◆ Entries supplied:
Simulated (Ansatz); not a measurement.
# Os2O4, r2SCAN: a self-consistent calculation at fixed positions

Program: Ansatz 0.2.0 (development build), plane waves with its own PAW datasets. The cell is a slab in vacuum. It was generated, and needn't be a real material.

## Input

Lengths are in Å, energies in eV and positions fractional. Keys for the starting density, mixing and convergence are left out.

◆ Assigned task: The entries above should be copied out exactly, with none left out.

◆ Response:
Simulated (Ansatz); not a measurement.
# Os2O4, r2SCAN: a self-consistent calculation at fixed positions

Program: Ansatz 0.2.0 (development build), plane waves with its own PAW datasets. The cell is a slab in vacuum. It was generated, and needn't be a real material.

## Input

Lengths are in Å, energies in eV and positions fractional. Keys for the starting density, mixing and convergence are left out.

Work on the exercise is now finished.